★ ★ ★ ★ ★

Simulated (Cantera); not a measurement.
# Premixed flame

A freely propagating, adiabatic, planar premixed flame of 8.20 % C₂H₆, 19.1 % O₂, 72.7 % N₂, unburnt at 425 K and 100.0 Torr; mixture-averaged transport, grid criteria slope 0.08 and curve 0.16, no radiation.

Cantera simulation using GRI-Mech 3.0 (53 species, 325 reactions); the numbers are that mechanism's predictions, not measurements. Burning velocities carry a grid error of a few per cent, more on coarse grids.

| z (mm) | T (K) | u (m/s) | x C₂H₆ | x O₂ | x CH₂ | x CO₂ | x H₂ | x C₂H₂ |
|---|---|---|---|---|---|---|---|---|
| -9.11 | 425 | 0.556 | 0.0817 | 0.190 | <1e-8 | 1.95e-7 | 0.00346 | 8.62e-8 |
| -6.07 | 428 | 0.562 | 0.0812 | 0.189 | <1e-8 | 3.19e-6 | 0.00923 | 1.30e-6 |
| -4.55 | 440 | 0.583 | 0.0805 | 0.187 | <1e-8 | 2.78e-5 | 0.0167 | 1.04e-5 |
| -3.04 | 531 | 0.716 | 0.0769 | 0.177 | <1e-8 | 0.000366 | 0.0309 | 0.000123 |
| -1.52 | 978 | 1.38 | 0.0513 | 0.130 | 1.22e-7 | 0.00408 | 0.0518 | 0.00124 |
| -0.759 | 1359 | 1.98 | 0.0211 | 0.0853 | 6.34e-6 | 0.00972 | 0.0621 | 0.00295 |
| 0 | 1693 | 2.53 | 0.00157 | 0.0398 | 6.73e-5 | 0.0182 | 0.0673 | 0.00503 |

★ ★ ★ ★ ★

### BRIEF
Retype the records above in full, with no differences.

### EXPECTED ANSWER
Simulated (Cantera); not a measurement.
# Premixed flame

A freely propagating, adiabatic, planar premixed flame of 8.20 % C₂H₆, 19.1 % O₂, 72.7 % N₂, unburnt at 425 K and 100.0 Torr; mixture-averaged transport, grid criteria slope 0.08 and curve 0.16, no radiation.

Cantera simulation using GRI-Mech 3.0 (53 species, 325 reactions); the numbers are that mechanism's predictions, not measurements. Burning velocities carry a grid error of a few per cent, more on coarse grids.

| z (mm) | T (K) | u (m/s) | x C₂H₆ | x O₂ | x CH₂ | x CO₂ | x H₂ | x C₂H₂ |
|---|---|---|---|---|---|---|---|---|
| -9.11 | 425 | 0.556 | 0.0817 | 0.190 | <1e-8 | 1.95e-7 | 0.00346 | 8.62e-8 |
| -6.07 | 428 | 0.562 | 0.0812 | 0.189 | <1e-8 | 3.19e-6 | 0.00923 | 1.30e-6 |
| -4.55 | 440 | 0.583 | 0.0805 | 0.187 | <1e-8 | 2.78e-5 | 0.0167 | 1.04e-5 |
| -3.04 | 531 | 0.716 | 0.0769 | 0.177 | <1e-8 | 0.000366 | 0.0309 | 0.000123 |
| -1.52 | 978 | 1.38 | 0.0513 | 0.130 | 1.22e-7 | 0.00408 | 0.0518 | 0.00124 |
| -0.759 | 1359 | 1.98 | 0.0211 | 0.0853 | 6.34e-6 | 0.00972 | 0.0621 | 0.00295 |
| 0 | 1693 | 2.53 | 0.00157 | 0.0398 | 6.73e-5 | 0.0182 | 0.0673 | 0.00503 |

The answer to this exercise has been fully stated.